[INFORMATION Boundary: Start]

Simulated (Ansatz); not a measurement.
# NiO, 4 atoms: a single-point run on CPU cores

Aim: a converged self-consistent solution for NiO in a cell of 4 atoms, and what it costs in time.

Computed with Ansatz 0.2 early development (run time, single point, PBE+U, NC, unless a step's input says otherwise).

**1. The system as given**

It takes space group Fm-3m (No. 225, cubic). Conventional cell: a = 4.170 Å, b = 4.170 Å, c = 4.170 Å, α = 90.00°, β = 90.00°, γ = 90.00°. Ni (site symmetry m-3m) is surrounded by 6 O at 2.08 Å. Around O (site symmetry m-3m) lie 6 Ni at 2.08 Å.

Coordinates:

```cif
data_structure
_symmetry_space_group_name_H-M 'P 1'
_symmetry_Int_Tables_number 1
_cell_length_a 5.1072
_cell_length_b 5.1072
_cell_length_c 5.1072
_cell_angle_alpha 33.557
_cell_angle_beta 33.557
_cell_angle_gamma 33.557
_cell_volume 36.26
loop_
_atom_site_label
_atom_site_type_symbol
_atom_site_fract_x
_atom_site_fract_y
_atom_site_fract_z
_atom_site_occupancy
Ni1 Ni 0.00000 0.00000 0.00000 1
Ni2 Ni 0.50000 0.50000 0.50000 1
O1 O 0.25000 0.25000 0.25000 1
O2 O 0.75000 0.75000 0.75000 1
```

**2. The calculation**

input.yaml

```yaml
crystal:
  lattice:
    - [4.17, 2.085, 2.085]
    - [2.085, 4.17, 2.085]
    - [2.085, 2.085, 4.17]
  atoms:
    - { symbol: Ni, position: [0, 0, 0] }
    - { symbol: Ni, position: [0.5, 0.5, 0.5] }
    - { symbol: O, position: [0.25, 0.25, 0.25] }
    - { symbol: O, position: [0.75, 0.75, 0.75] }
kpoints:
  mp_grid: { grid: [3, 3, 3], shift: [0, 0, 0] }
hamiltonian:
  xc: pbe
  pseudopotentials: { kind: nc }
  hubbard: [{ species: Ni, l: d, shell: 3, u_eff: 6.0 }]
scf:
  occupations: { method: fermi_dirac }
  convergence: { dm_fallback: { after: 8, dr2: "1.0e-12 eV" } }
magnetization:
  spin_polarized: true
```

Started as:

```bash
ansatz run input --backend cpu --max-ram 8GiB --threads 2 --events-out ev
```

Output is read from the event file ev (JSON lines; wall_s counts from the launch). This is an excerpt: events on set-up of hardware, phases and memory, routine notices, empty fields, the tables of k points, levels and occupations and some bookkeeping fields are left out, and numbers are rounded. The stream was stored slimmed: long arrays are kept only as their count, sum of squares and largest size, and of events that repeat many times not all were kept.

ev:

[INFORMATION Boundary: End]

▶ _ASSIGNMENT_: Will you return exactly the lines above from the one with "It takes space" down to the one with "Output is read", counting both as part of the range?

▶ _YOUR SOLUTION_:
It takes space group Fm-3m (No. 225, cubic). Conventional cell: a = 4.170 Å, b = 4.170 Å, c = 4.170 Å, α = 90.00°, β = 90.00°, γ = 90.00°. Ni (site symmetry m-3m) is surrounded by 6 O at 2.08 Å. Around O (site symmetry m-3m) lie 6 Ni at 2.08 Å.

Coordinates:

```cif
data_structure
_symmetry_space_group_name_H-M 'P 1'
_symmetry_Int_Tables_number 1
_cell_length_a 5.1072
_cell_length_b 5.1072
_cell_length_c 5.1072
_cell_angle_alpha 33.557
_cell_angle_beta 33.557
_cell_angle_gamma 33.557
_cell_volume 36.26
loop_
_atom_site_label
_atom_site_type_symbol
_atom_site_fract_x
_atom_site_fract_y
_atom_site_fract_z
_atom_site_occupancy
Ni1 Ni 0.00000 0.00000 0.00000 1
Ni2 Ni 0.50000 0.50000 0.50000 1
O1 O 0.25000 0.25000 0.25000 1
O2 O 0.75000 0.75000 0.75000 1
```

**2. The calculation**

input.yaml

```yaml
crystal:
  lattice:
    - [4.17, 2.085, 2.085]
    - [2.085, 4.17, 2.085]
    - [2.085, 2.085, 4.17]
  atoms:
    - { symbol: Ni, position: [0, 0, 0] }
    - { symbol: Ni, position: [0.5, 0.5, 0.5] }
    - { symbol: O, position: [0.25, 0.25, 0.25] }
    - { symbol: O, position: [0.75, 0.75, 0.75] }
kpoints:
  mp_grid: { grid: [3, 3, 3], shift: [0, 0, 0] }
hamiltonian:
  xc: pbe
  pseudopotentials: { kind: nc }
  hubbard: [{ species: Ni, l: d, shell: 3, u_eff: 6.0 }]
scf:
  occupations: { method: fermi_dirac }
  convergence: { dm_fallback: { after: 8, dr2: "1.0e-12 eV" } }
magnetization:
  spin_polarized: true
```

Started as:

```bash
ansatz run input --backend cpu --max-ram 8GiB --threads 2 --events-out ev
```

Output is read from the event file ev (JSON lines; wall_s counts from the launch). This is an excerpt: events on set-up of hardware, phases and memory, routine notices, empty fields, the tables of k points, levels and occupations and some bookkeeping fields are left out, and numbers are rounded. The stream was stored slimmed: long arrays are kept only as their count, sum of squares and largest size, and of events that repeat many times not all were kept.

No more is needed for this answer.